*ACTIVITY*: All entries given below are to be returned word for word.

*DATA SECTION*:
━━━━━━━━

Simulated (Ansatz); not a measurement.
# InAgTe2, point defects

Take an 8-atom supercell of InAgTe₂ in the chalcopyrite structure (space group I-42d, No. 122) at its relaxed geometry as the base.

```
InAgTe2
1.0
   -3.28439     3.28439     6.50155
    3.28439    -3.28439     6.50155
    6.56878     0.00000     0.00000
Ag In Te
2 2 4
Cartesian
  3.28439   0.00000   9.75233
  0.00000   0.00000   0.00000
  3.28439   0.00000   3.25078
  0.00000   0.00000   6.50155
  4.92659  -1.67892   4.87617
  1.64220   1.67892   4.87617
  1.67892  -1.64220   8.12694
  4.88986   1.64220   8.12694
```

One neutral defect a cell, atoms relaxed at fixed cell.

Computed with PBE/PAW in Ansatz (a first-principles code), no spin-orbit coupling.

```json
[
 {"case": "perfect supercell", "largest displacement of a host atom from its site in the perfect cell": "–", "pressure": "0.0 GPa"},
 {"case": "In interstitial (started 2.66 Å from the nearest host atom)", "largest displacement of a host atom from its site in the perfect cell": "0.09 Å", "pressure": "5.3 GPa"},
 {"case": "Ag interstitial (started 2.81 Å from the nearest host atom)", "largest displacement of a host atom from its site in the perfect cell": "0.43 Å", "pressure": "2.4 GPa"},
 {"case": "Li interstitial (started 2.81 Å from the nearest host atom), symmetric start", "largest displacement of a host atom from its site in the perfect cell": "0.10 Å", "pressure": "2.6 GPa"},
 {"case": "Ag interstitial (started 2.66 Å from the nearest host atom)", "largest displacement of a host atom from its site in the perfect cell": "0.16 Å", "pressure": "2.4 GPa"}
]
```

━━━━━━━━

*EXERCISE RESULT*:
Simulated (Ansatz); not a measurement.
# InAgTe2, point defects

Take an 8-atom supercell of InAgTe₂ in the chalcopyrite structure (space group I-42d, No. 122) at its relaxed geometry as the base.

```
InAgTe2
1.0
   -3.28439     3.28439     6.50155
    3.28439    -3.28439     6.50155
    6.56878     0.00000     0.00000
Ag In Te
2 2 4
Cartesian
  3.28439   0.00000   9.75233
  0.00000   0.00000   0.00000
  3.28439   0.00000   3.25078
  0.00000   0.00000   6.50155
  4.92659  -1.67892   4.87617
  1.64220   1.67892   4.87617
  1.67892  -1.64220   8.12694
  4.88986   1.64220   8.12694
```

One neutral defect a cell, atoms relaxed at fixed cell.

Computed with PBE/PAW in Ansatz (a first-principles code), no spin-orbit coupling.

```json
[
 {"case": "perfect supercell", "largest displacement of a host atom from its site in the perfect cell": "–", "pressure": "0.0 GPa"},
 {"case": "In interstitial (started 2.66 Å from the nearest host atom)", "largest displacement of a host atom from its site in the perfect cell": "0.09 Å", "pressure": "5.3 GPa"},
 {"case": "Ag interstitial (started 2.81 Å from the nearest host atom)", "largest displacement of a host atom from its site in the perfect cell": "0.43 Å", "pressure": "2.4 GPa"},
 {"case": "Li interstitial (started 2.81 Å from the nearest host atom), symmetric start", "largest displacement of a host atom from its site in the perfect cell": "0.10 Å", "pressure": "2.6 GPa"},
 {"case": "Ag interstitial (started 2.66 Å from the nearest host atom)", "largest displacement of a host atom from its site in the perfect cell": "0.16 Å", "pressure": "2.4 GPa"}
]
```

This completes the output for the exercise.